▸ Source material:
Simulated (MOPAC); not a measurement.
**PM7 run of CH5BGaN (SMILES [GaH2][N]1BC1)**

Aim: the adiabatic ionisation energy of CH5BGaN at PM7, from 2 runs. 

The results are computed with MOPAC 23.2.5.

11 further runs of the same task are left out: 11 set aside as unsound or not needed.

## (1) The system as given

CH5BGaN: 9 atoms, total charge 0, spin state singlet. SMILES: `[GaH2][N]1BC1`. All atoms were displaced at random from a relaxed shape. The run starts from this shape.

▸ Assigned task:
Retype the entries one by one, exactly.

▸ Exercise response:
Simulated (MOPAC); not a measurement.
**PM7 run of CH5BGaN (SMILES [GaH2][N]1BC1)**

Aim: the adiabatic ionisation energy of CH5BGaN at PM7, from 2 runs. 

The results are computed with MOPAC 23.2.5.

11 further runs of the same task are left out: 11 set aside as unsound or not needed.

## (1) The system as given

CH5BGaN: 9 atoms, total charge 0, spin state singlet. SMILES: `[GaH2][N]1BC1`. All atoms were displaced at random from a relaxed shape. The run starts from this shape.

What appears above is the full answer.